--------------------------------
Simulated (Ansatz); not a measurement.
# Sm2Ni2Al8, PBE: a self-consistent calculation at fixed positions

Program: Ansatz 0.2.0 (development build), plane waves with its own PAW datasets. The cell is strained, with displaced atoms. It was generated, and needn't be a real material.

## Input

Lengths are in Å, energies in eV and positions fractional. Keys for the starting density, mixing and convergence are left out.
--------------------------------

* [Requirement] Quote the data above verbatim from its first line to the line that includes "# Sm2Ni2Al8, PBE: a", with both boundary lines retained.

* [Solution]
Simulated (Ansatz); not a measurement.
# Sm2Ni2Al8, PBE: a self-consistent calculation at fixed positions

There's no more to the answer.